▸ **ASSIGNED TASK**
Print every line of the listing below, starting with the line that holds "1.00 | 2.91 |" and going on through the line that holds "A: y = -0.009", both included, and print nothing else.

[[ LISTED RECORDS open ]]
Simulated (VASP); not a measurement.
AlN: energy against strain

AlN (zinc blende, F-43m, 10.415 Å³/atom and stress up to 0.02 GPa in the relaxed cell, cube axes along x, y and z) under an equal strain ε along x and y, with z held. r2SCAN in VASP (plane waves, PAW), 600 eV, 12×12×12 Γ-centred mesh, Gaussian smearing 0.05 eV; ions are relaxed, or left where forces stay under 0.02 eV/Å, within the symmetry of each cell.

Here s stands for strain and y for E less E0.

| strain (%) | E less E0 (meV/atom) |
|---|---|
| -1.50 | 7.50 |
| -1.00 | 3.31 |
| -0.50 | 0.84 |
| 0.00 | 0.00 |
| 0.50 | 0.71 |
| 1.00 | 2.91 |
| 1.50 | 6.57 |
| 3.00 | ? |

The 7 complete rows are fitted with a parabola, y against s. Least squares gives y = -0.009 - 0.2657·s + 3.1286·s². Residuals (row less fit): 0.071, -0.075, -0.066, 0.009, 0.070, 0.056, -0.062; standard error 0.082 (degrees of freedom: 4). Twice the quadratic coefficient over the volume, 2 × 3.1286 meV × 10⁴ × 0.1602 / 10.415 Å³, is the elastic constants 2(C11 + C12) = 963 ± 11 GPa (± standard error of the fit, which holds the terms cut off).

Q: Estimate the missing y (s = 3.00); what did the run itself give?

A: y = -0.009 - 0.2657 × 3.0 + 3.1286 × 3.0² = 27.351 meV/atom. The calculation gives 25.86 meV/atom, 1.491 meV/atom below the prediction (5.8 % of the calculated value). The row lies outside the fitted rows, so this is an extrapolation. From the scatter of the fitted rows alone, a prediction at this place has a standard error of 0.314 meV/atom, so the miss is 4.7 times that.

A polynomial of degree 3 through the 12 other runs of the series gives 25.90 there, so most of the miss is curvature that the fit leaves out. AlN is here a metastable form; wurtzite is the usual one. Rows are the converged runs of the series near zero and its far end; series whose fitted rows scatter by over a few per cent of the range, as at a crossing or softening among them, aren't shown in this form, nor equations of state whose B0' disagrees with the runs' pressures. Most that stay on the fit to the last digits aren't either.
[[ LISTED RECORDS closed ]]

▸ **WRITTEN RESPONSE**
| 1.00 | 2.91 |
| 1.50 | 6.57 |
| 3.00 | ? |

The 7 complete rows are fitted with a parabola, y against s. Least squares gives y = -0.009 - 0.2657·s + 3.1286·s². Residuals (row less fit): 0.071, -0.075, -0.066, 0.009, 0.070, 0.056, -0.062; standard error 0.082 (degrees of freedom: 4). Twice the quadratic coefficient over the volume, 2 × 3.1286 meV × 10⁴ × 0.1602 / 10.415 Å³, is the elastic constants 2(C11 + C12) = 963 ± 11 GPa (± standard error of the fit, which holds the terms cut off).

Q: Estimate the missing y (s = 3.00); what did the run itself give?

A: y = -0.009 - 0.2657 × 3.0 + 3.1286 × 3.0² = 27.351 meV/atom. The calculation gives 25.86 meV/atom, 1.491 meV/atom below the prediction (5.8 % of the calculated value). The row lies outside the fitted rows, so this is an extrapolation. From the scatter of the fitted rows alone, a prediction at this place has a standard error of 0.314 meV/atom, so the miss is 4.7 times that.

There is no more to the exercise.